** RECORD EXTRACTS follows **

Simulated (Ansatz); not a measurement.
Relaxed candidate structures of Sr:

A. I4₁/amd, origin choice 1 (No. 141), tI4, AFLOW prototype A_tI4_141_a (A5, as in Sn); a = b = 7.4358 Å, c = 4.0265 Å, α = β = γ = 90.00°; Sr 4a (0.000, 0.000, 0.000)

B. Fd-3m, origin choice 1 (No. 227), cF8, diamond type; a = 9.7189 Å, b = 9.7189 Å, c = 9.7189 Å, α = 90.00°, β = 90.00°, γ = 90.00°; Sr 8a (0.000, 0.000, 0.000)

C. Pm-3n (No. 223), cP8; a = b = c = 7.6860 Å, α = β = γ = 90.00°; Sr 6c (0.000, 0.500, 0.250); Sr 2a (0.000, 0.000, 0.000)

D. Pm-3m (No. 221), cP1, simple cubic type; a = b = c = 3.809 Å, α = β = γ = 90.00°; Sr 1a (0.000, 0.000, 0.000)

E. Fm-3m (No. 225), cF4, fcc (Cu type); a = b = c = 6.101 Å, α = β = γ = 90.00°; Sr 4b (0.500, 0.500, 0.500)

** End of RECORD EXTRACTS **

→ REQUIRED ACTION
Begin at the top of the records above and quote each line exactly, ending with the line that contains "C. Pm-3n (No.".

→ RESULT
Simulated (Ansatz); not a measurement.
Relaxed candidate structures of Sr:

A. I4₁/amd, origin choice 1 (No. 141), tI4, AFLOW prototype A_tI4_141_a (A5, as in Sn); a = b = 7.4358 Å, c = 4.0265 Å, α = β = γ = 90.00°; Sr 4a (0.000, 0.000, 0.000)

B. Fd-3m, origin choice 1 (No. 227), cF8, diamond type; a = 9.7189 Å, b = 9.7189 Å, c = 9.7189 Å, α = 90.00°, β = 90.00°, γ = 90.00°; Sr 8a (0.000, 0.000, 0.000)

C. Pm-3n (No. 223), cP8; a = b = c = 7.6860 Å, α = β = γ = 90.00°; Sr 6c (0.000, 0.500, 0.250); Sr 2a (0.000, 0.000, 0.000)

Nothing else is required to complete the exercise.